= Assignment =
Transcribe the records underneath word for word, and leave no line out.

= Data =
┄┄┄┄┄┄

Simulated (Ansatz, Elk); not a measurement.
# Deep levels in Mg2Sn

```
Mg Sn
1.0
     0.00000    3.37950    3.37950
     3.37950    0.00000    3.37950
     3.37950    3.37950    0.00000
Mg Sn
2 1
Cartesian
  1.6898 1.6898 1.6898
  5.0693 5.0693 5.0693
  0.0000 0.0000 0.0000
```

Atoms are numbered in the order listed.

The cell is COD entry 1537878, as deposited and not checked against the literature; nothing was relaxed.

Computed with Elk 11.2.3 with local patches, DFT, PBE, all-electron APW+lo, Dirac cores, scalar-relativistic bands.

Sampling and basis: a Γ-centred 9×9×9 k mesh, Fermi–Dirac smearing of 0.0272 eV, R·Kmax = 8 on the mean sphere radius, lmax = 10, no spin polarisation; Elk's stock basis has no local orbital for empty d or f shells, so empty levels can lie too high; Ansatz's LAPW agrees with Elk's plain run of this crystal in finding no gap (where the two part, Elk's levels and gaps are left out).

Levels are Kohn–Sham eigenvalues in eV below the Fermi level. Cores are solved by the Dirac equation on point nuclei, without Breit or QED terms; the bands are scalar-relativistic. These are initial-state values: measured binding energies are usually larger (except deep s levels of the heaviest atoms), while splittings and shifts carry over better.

┄┄┄┄┄┄

= Problem solution =
Simulated (Ansatz, Elk); not a measurement.
# Deep levels in Mg2Sn

```
Mg Sn
1.0
     0.00000    3.37950    3.37950
     3.37950    0.00000    3.37950
     3.37950    3.37950    0.00000
Mg Sn
2 1
Cartesian
  1.6898 1.6898 1.6898
  5.0693 5.0693 5.0693
  0.0000 0.0000 0.0000
```

Atoms are numbered in the order listed.

The cell is COD entry 1537878, as deposited and not checked against the literature; nothing was relaxed.

Computed with Elk 11.2.3 with local patches, DFT, PBE, all-electron APW+lo, Dirac cores, scalar-relativistic bands.

Sampling and basis: a Γ-centred 9×9×9 k mesh, Fermi–Dirac smearing of 0.0272 eV, R·Kmax = 8 on the mean sphere radius, lmax = 10, no spin polarisation; Elk's stock basis has no local orbital for empty d or f shells, so empty levels can lie too high; Ansatz's LAPW agrees with Elk's plain run of this crystal in finding no gap (where the two part, Elk's levels and gaps are left out).

Levels are Kohn–Sham eigenvalues in eV below the Fermi level. Cores are solved by the Dirac equation on point nuclei, without Breit or QED terms; the bands are scalar-relativistic. These are initial-state values: measured binding energies are usually larger (except deep s levels of the heaviest atoms), while splittings and shifts carry over better.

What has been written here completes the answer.